ACTIVITY | Beginning with the first line of the data below, set down each line exactly through the line that contains "Q: Summarise the".

----- MATERIAL SHOWN

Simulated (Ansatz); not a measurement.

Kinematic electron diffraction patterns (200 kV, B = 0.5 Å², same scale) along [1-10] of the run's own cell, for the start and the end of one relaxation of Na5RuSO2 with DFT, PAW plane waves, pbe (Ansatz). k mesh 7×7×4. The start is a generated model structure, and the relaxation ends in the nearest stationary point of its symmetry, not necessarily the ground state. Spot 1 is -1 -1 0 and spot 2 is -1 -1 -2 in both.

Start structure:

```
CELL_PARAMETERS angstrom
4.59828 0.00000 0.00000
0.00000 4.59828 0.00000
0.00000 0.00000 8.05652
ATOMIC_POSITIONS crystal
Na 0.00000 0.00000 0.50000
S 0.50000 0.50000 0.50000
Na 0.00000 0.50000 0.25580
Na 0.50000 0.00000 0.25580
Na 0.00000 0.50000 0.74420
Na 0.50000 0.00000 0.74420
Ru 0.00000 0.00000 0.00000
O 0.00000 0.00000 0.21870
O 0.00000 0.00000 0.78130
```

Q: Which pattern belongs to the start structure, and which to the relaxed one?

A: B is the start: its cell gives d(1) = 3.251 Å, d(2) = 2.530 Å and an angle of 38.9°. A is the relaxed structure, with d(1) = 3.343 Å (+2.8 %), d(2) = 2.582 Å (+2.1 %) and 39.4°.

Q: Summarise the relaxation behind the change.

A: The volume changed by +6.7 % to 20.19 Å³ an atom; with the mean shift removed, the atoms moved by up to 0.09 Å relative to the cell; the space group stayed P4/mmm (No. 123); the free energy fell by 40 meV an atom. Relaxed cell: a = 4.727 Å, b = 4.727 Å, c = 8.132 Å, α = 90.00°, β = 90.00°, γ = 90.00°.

----------

TASK RESPONSE |
Simulated (Ansatz); not a measurement.

Kinematic electron diffraction patterns (200 kV, B = 0.5 Å², same scale) along [1-10] of the run's own cell, for the start and the end of one relaxation of Na5RuSO2 with DFT, PAW plane waves, pbe (Ansatz). k mesh 7×7×4. The start is a generated model structure, and the relaxation ends in the nearest stationary point of its symmetry, not necessarily the ground state. Spot 1 is -1 -1 0 and spot 2 is -1 -1 -2 in both.

Start structure:

```
CELL_PARAMETERS angstrom
4.59828 0.00000 0.00000
0.00000 4.59828 0.00000
0.00000 0.00000 8.05652
ATOMIC_POSITIONS crystal
Na 0.00000 0.00000 0.50000
S 0.50000 0.50000 0.50000
Na 0.00000 0.50000 0.25580
Na 0.50000 0.00000 0.25580
Na 0.00000 0.50000 0.74420
Na 0.50000 0.00000 0.74420
Ru 0.00000 0.00000 0.00000
O 0.00000 0.00000 0.21870
O 0.00000 0.00000 0.78130
```

Q: Which pattern belongs to the start structure, and which to the relaxed one?

A: B is the start: its cell gives d(1) = 3.251 Å, d(2) = 2.530 Å and an angle of 38.9°. A is the relaxed structure, with d(1) = 3.343 Å (+2.8 %), d(2) = 2.582 Å (+2.1 %) and 39.4°.

Q: Summarise the relaxation behind the change.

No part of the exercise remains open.